◇ ◇ ◇ ◇ ◇ ◇ ◇
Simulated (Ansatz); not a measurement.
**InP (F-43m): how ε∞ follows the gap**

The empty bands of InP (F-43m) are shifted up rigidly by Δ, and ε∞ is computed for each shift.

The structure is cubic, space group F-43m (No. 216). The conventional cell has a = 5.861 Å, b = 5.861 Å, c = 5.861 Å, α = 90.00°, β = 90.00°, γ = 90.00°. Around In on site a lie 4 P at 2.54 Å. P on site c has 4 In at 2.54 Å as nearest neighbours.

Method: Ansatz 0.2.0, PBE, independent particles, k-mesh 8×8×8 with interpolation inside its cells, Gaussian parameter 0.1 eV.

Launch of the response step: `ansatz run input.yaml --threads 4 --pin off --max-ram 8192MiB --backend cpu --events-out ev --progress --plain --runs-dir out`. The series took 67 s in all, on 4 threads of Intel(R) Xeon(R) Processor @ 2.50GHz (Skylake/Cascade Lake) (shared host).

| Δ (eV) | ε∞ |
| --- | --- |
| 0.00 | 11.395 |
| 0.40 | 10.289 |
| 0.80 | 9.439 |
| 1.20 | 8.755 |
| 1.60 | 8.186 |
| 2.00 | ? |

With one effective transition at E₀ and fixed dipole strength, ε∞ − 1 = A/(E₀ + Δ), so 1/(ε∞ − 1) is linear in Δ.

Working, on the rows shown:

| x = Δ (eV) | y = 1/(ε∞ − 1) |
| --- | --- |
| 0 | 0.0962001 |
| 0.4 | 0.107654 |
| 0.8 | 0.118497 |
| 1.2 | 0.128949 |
◇ ◇ ◇ ◇ ◇ ◇ ◇

Work order: When you copy the data, keep every line word for word.

Written answer:
Simulated (Ansatz); not a measurement.
**InP (F-43m): how ε∞ follows the gap**

The empty bands of InP (F-43m) are shifted up rigidly by Δ, and ε∞ is computed for each shift.

The structure is cubic, space group F-43m (No. 216). The conventional cell has a = 5.861 Å, b = 5.861 Å, c = 5.861 Å, α = 90.00°, β = 90.00°, γ = 90.00°. Around In on site a lie 4 P at 2.54 Å. P on site c has 4 In at 2.54 Å as nearest neighbours.

Method: Ansatz 0.2.0, PBE, independent particles, k-mesh 8×8×8 with interpolation inside its cells, Gaussian parameter 0.1 eV.

Launch of the response step: `ansatz run input.yaml --threads 4 --pin off --max-ram 8192MiB --backend cpu --events-out ev --progress --plain --runs-dir out`. The series took 67 s in all, on 4 threads of Intel(R) Xeon(R) Processor @ 2.50GHz (Skylake/Cascade Lake) (shared host).

| Δ (eV) | ε∞ |
| --- | --- |
| 0.00 | 11.395 |
| 0.40 | 10.289 |
| 0.80 | 9.439 |
| 1.20 | 8.755 |
| 1.60 | 8.186 |
| 2.00 | ? |

With one effective transition at E₀ and fixed dipole strength, ε∞ − 1 = A/(E₀ + Δ), so 1/(ε∞ − 1) is linear in Δ.

Working, on the rows shown:

| x = Δ (eV) | y = 1/(ε∞ − 1) |
| --- | --- |
| 0 | 0.0962001 |
| 0.4 | 0.107654 |
| 0.8 | 0.118497 |
| 1.2 | 0.128949 |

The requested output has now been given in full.